- [WORK TASK] The data below holds a line containing "Self-consistent single point." and a line containing "Computed with PBEsol, PAW"; please quote exactly those two lines and every line between them, and nothing else.

- [RECORDED DATA]
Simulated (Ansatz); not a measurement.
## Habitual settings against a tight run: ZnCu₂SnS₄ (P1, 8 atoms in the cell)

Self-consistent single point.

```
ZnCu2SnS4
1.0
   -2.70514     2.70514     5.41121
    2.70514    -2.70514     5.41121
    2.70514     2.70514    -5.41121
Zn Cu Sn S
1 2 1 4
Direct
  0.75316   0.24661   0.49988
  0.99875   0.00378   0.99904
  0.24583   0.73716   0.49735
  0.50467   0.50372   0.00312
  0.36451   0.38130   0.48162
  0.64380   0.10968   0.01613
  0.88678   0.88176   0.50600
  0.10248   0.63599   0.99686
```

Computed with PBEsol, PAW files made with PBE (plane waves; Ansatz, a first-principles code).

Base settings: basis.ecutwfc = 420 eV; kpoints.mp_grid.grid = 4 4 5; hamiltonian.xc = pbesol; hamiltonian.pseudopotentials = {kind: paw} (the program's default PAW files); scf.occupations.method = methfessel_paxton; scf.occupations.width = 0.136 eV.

- [WRITTEN SOLUTION]
Self-consistent single point.

```
ZnCu2SnS4
1.0
   -2.70514     2.70514     5.41121
    2.70514    -2.70514     5.41121
    2.70514     2.70514    -5.41121
Zn Cu Sn S
1 2 1 4
Direct
  0.75316   0.24661   0.49988
  0.99875   0.00378   0.99904
  0.24583   0.73716   0.49735
  0.50467   0.50372   0.00312
  0.36451   0.38130   0.48162
  0.64380   0.10968   0.01613
  0.88678   0.88176   0.50600
  0.10248   0.63599   0.99686
```

Computed with PBEsol, PAW files made with PBE (plane waves; Ansatz, a first-principles code).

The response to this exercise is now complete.